REQUIRED ACTION:
Locate the line that contains "These are results" in the entries below, then repeat it and every following line through the line that contains "It converged. The", exactly, and no others.

DATA EXCERPTS:
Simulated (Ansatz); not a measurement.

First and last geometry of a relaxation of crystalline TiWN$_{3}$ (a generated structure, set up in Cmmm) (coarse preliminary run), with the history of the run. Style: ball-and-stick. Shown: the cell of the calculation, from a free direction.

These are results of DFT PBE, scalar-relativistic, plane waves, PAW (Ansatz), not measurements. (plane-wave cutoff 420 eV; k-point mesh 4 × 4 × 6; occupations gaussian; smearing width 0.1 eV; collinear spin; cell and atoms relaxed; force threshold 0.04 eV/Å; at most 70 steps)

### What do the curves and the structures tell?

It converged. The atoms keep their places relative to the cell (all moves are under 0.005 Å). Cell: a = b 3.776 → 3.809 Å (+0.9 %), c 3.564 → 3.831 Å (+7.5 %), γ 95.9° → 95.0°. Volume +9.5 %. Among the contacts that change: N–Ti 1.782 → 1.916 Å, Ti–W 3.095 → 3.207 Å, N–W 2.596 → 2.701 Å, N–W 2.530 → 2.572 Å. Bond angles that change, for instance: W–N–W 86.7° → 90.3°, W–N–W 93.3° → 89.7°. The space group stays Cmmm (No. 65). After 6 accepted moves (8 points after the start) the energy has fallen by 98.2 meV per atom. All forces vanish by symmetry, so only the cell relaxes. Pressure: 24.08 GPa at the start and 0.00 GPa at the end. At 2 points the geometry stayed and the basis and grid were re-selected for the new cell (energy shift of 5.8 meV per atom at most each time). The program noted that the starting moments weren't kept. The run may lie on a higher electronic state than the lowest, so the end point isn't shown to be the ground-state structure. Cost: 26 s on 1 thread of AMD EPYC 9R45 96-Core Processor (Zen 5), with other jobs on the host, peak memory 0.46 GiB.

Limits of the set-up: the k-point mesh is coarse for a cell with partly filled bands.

TASK RESULT:
These are results of DFT PBE, scalar-relativistic, plane waves, PAW (Ansatz), not measurements. (plane-wave cutoff 420 eV; k-point mesh 4 × 4 × 6; occupations gaussian; smearing width 0.1 eV; collinear spin; cell and atoms relaxed; force threshold 0.04 eV/Å; at most 70 steps)

### What do the curves and the structures tell?

It converged. The atoms keep their places relative to the cell (all moves are under 0.005 Å). Cell: a = b 3.776 → 3.809 Å (+0.9 %), c 3.564 → 3.831 Å (+7.5 %), γ 95.9° → 95.0°. Volume +9.5 %. Among the contacts that change: N–Ti 1.782 → 1.916 Å, Ti–W 3.095 → 3.207 Å, N–W 2.596 → 2.701 Å, N–W 2.530 → 2.572 Å. Bond angles that change, for instance: W–N–W 86.7° → 90.3°, W–N–W 93.3° → 89.7°. The space group stays Cmmm (No. 65). After 6 accepted moves (8 points after the start) the energy has fallen by 98.2 meV per atom. All forces vanish by symmetry, so only the cell relaxes. Pressure: 24.08 GPa at the start and 0.00 GPa at the end. At 2 points the geometry stayed and the basis and grid were re-selected for the new cell (energy shift of 5.8 meV per atom at most each time). The program noted that the starting moments weren't kept. The run may lie on a higher electronic state than the lowest, so the end point isn't shown to be the ground-state structure. Cost: 26 s on 1 thread of AMD EPYC 9R45 96-Core Processor (Zen 5), with other jobs on the host, peak memory 0.46 GiB.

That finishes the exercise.